#### Required action
The expected output is the first line of the data below and every line after it, up to and including the line containing "Left out are", each reproduced exactly.

#### Stored data
============
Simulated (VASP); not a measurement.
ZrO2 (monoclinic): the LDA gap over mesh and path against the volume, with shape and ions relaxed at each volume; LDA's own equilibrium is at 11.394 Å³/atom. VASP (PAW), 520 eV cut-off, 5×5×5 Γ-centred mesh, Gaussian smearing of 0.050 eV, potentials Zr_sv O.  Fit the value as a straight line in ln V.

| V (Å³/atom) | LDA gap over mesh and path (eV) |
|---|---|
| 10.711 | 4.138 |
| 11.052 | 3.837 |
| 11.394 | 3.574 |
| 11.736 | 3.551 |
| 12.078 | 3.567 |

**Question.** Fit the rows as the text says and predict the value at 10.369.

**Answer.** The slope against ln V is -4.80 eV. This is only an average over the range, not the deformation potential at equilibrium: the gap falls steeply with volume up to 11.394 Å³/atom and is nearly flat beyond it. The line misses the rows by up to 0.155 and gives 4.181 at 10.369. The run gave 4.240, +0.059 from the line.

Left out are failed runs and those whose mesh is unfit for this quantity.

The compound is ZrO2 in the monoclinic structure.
============

#### Task solution
Simulated (VASP); not a measurement.
ZrO2 (monoclinic): the LDA gap over mesh and path against the volume, with shape and ions relaxed at each volume; LDA's own equilibrium is at 11.394 Å³/atom. VASP (PAW), 520 eV cut-off, 5×5×5 Γ-centred mesh, Gaussian smearing of 0.050 eV, potentials Zr_sv O.  Fit the value as a straight line in ln V.

| V (Å³/atom) | LDA gap over mesh and path (eV) |
|---|---|
| 10.711 | 4.138 |
| 11.052 | 3.837 |
| 11.394 | 3.574 |
| 11.736 | 3.551 |
| 12.078 | 3.567 |

**Question.** Fit the rows as the text says and predict the value at 10.369.

**Answer.** The slope against ln V is -4.80 eV. This is only an average over the range, not the deformation potential at equilibrium: the gap falls steeply with volume up to 11.394 Å³/atom and is nearly flat beyond it. The line misses the rows by up to 0.155 and gives 4.181 at 10.369. The run gave 4.240, +0.059 from the line.

Left out are failed runs and those whose mesh is unfit for this quantity.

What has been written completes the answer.